WORK ITEM: Transcribe every line of the records verbatim.

RECORDS SHOWN:
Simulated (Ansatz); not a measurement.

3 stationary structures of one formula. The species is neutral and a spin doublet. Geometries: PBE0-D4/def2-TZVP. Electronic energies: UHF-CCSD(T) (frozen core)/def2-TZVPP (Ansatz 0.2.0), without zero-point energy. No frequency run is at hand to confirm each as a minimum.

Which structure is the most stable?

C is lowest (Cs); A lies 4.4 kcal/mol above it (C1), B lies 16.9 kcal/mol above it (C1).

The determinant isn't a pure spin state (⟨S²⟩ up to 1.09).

TASK ANSWER:
Simulated (Ansatz); not a measurement.

3 stationary structures of one formula. The species is neutral and a spin doublet. Geometries: PBE0-D4/def2-TZVP. Electronic energies: UHF-CCSD(T) (frozen core)/def2-TZVPP (Ansatz 0.2.0), without zero-point energy. No frequency run is at hand to confirm each as a minimum.

Which structure is the most stable?

C is lowest (Cs); A lies 4.4 kcal/mol above it (C1), B lies 16.9 kcal/mol above it (C1).

The determinant isn't a pure spin state (⟨S²⟩ up to 1.09).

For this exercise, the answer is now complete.